> Task item: Only the first line of the listing and the lines after it, up to and including the one containing "# H-GeGe-H chair", should be retyped exactly.

> Material provided:
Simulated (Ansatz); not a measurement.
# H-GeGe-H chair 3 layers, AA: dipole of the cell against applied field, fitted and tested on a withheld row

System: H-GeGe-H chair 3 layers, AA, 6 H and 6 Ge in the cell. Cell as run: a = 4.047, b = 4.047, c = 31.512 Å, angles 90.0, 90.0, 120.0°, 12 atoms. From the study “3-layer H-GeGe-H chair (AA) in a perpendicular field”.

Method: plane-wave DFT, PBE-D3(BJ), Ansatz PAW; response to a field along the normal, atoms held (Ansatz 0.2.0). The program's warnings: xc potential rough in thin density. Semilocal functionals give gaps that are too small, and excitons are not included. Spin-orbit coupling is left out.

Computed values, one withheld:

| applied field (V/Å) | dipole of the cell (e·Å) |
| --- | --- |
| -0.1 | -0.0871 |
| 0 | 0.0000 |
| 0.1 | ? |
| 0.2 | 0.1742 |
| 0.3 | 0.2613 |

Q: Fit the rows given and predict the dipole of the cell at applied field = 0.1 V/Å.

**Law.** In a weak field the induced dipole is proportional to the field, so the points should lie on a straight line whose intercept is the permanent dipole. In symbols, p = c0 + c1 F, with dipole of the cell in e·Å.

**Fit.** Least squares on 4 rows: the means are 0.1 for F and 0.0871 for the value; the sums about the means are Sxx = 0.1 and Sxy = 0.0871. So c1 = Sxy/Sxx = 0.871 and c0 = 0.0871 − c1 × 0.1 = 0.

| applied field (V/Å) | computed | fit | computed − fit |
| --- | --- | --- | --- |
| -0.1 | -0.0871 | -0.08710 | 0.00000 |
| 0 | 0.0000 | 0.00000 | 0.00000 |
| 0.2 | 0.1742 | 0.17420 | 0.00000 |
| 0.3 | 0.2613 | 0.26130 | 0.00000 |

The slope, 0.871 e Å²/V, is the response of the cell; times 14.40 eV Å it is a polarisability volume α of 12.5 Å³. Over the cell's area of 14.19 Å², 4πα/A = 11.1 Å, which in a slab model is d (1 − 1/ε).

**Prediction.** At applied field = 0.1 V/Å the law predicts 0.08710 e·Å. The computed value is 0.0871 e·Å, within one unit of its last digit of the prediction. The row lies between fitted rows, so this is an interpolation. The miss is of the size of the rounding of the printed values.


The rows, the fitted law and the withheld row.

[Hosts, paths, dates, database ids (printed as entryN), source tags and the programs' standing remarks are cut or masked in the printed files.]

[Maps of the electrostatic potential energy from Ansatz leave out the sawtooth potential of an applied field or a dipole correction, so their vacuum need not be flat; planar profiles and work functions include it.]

> Written answer:
Simulated (Ansatz); not a measurement.
# H-GeGe-H chair 3 layers, AA: dipole of the cell against applied field, fitted and tested on a withheld row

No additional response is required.